[[ Study material, beginning ]]
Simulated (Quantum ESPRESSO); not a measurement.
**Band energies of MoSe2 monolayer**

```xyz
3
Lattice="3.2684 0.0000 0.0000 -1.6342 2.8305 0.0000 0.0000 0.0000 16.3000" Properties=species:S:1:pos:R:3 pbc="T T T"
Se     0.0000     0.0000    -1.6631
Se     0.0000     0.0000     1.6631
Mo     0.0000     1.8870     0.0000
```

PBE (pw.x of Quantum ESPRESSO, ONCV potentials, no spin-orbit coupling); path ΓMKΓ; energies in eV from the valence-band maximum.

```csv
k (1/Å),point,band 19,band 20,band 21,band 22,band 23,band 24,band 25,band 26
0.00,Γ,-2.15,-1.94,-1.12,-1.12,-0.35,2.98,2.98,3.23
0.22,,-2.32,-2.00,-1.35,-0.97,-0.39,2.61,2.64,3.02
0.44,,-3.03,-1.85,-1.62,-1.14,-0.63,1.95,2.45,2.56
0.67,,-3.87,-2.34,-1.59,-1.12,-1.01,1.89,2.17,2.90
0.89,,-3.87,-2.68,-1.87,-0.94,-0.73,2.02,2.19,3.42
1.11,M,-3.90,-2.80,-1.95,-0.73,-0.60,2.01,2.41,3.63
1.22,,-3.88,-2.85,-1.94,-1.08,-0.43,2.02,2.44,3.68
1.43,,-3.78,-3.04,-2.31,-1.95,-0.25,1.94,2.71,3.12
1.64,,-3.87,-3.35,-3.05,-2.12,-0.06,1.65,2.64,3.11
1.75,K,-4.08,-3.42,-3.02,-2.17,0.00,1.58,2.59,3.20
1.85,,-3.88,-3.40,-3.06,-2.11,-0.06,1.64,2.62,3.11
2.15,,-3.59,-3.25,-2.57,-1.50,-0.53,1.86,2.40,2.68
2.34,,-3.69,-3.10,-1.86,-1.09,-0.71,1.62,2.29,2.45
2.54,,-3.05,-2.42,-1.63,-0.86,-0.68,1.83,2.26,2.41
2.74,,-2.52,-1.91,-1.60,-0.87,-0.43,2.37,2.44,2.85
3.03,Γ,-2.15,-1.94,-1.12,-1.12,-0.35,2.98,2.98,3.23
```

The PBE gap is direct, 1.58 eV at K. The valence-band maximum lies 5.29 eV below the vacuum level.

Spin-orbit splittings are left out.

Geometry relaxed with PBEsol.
[[ Study material, end ]]

§ **Work instruction**
Give the exact lines, and only those, from the line containing "of MoSe2 monolayer**" through the line containing "Spin-orbit splittings are left out." in the entries above.

§ **Reply**
**Band energies of MoSe2 monolayer**

```xyz
3
Lattice="3.2684 0.0000 0.0000 -1.6342 2.8305 0.0000 0.0000 0.0000 16.3000" Properties=species:S:1:pos:R:3 pbc="T T T"
Se     0.0000     0.0000    -1.6631
Se     0.0000     0.0000     1.6631
Mo     0.0000     1.8870     0.0000
```

PBE (pw.x of Quantum ESPRESSO, ONCV potentials, no spin-orbit coupling); path ΓMKΓ; energies in eV from the valence-band maximum.

```csv
k (1/Å),point,band 19,band 20,band 21,band 22,band 23,band 24,band 25,band 26
0.00,Γ,-2.15,-1.94,-1.12,-1.12,-0.35,2.98,2.98,3.23
0.22,,-2.32,-2.00,-1.35,-0.97,-0.39,2.61,2.64,3.02
0.44,,-3.03,-1.85,-1.62,-1.14,-0.63,1.95,2.45,2.56
0.67,,-3.87,-2.34,-1.59,-1.12,-1.01,1.89,2.17,2.90
0.89,,-3.87,-2.68,-1.87,-0.94,-0.73,2.02,2.19,3.42
1.11,M,-3.90,-2.80,-1.95,-0.73,-0.60,2.01,2.41,3.63
1.22,,-3.88,-2.85,-1.94,-1.08,-0.43,2.02,2.44,3.68
1.43,,-3.78,-3.04,-2.31,-1.95,-0.25,1.94,2.71,3.12
1.64,,-3.87,-3.35,-3.05,-2.12,-0.06,1.65,2.64,3.11
1.75,K,-4.08,-3.42,-3.02,-2.17,0.00,1.58,2.59,3.20
1.85,,-3.88,-3.40,-3.06,-2.11,-0.06,1.64,2.62,3.11
2.15,,-3.59,-3.25,-2.57,-1.50,-0.53,1.86,2.40,2.68
2.34,,-3.69,-3.10,-1.86,-1.09,-0.71,1.62,2.29,2.45
2.54,,-3.05,-2.42,-1.63,-0.86,-0.68,1.83,2.26,2.41
2.74,,-2.52,-1.91,-1.60,-0.87,-0.43,2.37,2.44,2.85
3.03,Γ,-2.15,-1.94,-1.12,-1.12,-0.35,2.98,2.98,3.23
```

The PBE gap is direct, 1.58 eV at K. The valence-band maximum lies 5.29 eV below the vacuum level.

Spin-orbit splittings are left out.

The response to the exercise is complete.